**Entries supplied:**
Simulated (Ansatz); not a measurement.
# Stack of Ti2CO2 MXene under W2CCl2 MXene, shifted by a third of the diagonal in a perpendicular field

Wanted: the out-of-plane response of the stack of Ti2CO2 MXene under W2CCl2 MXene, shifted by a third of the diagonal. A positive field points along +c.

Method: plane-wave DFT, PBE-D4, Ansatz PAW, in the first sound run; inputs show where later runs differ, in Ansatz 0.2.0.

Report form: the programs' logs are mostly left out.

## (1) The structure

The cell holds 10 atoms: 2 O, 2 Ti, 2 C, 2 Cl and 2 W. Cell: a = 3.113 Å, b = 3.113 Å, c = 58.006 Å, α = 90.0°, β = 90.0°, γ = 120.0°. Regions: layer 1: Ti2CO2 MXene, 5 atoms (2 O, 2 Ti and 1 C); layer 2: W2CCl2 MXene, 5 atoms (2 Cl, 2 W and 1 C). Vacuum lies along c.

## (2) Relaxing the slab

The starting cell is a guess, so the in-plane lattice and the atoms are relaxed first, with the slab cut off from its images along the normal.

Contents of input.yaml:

**Required action:** Look above for the line containing "Method: plane-wave DFT, PBE-D4, Ansatz" and the line containing "The starting cell". Transcribe both, with the lines between them, exactly.

**Problem solution:**
Method: plane-wave DFT, PBE-D4, Ansatz PAW, in the first sound run; inputs show where later runs differ, in Ansatz 0.2.0.

Report form: the programs' logs are mostly left out.

## (1) The structure

The cell holds 10 atoms: 2 O, 2 Ti, 2 C, 2 Cl and 2 W. Cell: a = 3.113 Å, b = 3.113 Å, c = 58.006 Å, α = 90.0°, β = 90.0°, γ = 120.0°. Regions: layer 1: Ti2CO2 MXene, 5 atoms (2 O, 2 Ti and 1 C); layer 2: W2CCl2 MXene, 5 atoms (2 Cl, 2 W and 1 C). Vacuum lies along c.

## (2) Relaxing the slab

The starting cell is a guess, so the in-plane lattice and the atoms are relaxed first, with the slab cut off from its images along the normal.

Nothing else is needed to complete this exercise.